-- WORK TASK --
Repeat the stretch of entries below from the line with "all valleys |" through the line with "3.40e-35 | -8.9 |". Include both ends and add nothing.

-- GIVEN RECORDS --
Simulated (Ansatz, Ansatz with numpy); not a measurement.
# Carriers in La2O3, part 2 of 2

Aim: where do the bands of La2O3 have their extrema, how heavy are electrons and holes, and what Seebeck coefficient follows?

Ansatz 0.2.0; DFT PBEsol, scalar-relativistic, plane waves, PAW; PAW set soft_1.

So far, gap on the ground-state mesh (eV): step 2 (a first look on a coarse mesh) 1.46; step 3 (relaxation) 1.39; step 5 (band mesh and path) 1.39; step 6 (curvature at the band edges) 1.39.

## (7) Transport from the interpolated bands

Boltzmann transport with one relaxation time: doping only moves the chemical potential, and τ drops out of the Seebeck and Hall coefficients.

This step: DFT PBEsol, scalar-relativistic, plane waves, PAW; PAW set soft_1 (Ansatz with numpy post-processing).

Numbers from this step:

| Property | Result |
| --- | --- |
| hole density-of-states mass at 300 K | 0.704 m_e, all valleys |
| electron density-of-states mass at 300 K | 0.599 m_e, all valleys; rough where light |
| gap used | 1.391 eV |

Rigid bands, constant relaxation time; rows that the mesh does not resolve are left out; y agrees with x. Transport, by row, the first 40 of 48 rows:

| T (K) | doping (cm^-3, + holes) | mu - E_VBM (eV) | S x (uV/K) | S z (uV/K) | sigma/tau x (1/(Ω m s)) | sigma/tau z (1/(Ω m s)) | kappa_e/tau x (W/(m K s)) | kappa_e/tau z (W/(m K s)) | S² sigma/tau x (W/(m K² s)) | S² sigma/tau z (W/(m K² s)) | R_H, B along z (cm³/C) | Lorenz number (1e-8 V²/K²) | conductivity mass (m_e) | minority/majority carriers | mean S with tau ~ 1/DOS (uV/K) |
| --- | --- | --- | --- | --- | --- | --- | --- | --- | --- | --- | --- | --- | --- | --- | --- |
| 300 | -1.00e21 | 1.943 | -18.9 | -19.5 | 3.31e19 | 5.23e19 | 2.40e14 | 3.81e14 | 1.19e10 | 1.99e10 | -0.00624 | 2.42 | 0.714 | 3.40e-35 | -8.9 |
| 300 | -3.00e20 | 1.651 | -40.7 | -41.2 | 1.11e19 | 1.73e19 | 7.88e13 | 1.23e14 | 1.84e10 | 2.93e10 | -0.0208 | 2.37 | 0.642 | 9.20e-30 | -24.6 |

-- EXERCISE SOLUTION --
| hole density-of-states mass at 300 K | 0.704 m_e, all valleys |
| electron density-of-states mass at 300 K | 0.599 m_e, all valleys; rough where light |
| gap used | 1.391 eV |

Rigid bands, constant relaxation time; rows that the mesh does not resolve are left out; y agrees with x. Transport, by row, the first 40 of 48 rows:

| T (K) | doping (cm^-3, + holes) | mu - E_VBM (eV) | S x (uV/K) | S z (uV/K) | sigma/tau x (1/(Ω m s)) | sigma/tau z (1/(Ω m s)) | kappa_e/tau x (W/(m K s)) | kappa_e/tau z (W/(m K s)) | S² sigma/tau x (W/(m K² s)) | S² sigma/tau z (W/(m K² s)) | R_H, B along z (cm³/C) | Lorenz number (1e-8 V²/K²) | conductivity mass (m_e) | minority/majority carriers | mean S with tau ~ 1/DOS (uV/K) |
| --- | --- | --- | --- | --- | --- | --- | --- | --- | --- | --- | --- | --- | --- | --- | --- |
| 300 | -1.00e21 | 1.943 | -18.9 | -19.5 | 3.31e19 | 5.23e19 | 2.40e14 | 3.81e14 | 1.19e10 | 1.99e10 | -0.00624 | 2.42 | 0.714 | 3.40e-35 | -8.9 |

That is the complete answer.